### Exercise:
Print the listing that follows, character for character.

=======
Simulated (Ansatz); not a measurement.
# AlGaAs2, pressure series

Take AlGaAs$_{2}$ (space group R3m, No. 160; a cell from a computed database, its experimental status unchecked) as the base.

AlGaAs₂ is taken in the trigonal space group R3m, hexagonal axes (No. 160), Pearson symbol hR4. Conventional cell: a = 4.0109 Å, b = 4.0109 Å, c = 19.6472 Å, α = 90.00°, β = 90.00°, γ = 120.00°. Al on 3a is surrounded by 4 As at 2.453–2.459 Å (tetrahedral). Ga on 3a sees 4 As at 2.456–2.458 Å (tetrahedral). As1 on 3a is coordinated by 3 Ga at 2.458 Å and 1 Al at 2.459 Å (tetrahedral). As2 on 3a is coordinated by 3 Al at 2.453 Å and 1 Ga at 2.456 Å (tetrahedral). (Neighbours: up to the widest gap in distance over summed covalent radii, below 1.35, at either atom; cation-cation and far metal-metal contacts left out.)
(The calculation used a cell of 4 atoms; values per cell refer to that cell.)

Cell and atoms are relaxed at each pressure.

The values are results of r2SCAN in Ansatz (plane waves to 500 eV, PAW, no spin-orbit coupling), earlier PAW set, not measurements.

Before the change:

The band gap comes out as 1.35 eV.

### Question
=======

### Your solution:
Simulated (Ansatz); not a measurement.
# AlGaAs2, pressure series

Take AlGaAs$_{2}$ (space group R3m, No. 160; a cell from a computed database, its experimental status unchecked) as the base.

AlGaAs₂ is taken in the trigonal space group R3m, hexagonal axes (No. 160), Pearson symbol hR4. Conventional cell: a = 4.0109 Å, b = 4.0109 Å, c = 19.6472 Å, α = 90.00°, β = 90.00°, γ = 120.00°. Al on 3a is surrounded by 4 As at 2.453–2.459 Å (tetrahedral). Ga on 3a sees 4 As at 2.456–2.458 Å (tetrahedral). As1 on 3a is coordinated by 3 Ga at 2.458 Å and 1 Al at 2.459 Å (tetrahedral). As2 on 3a is coordinated by 3 Al at 2.453 Å and 1 Ga at 2.456 Å (tetrahedral). (Neighbours: up to the widest gap in distance over summed covalent radii, below 1.35, at either atom; cation-cation and far metal-metal contacts left out.)
(The calculation used a cell of 4 atoms; values per cell refer to that cell.)

Cell and atoms are relaxed at each pressure.

The values are results of r2SCAN in Ansatz (plane waves to 500 eV, PAW, no spin-orbit coupling), earlier PAW set, not measurements.

Before the change:

The band gap comes out as 1.35 eV.

### Question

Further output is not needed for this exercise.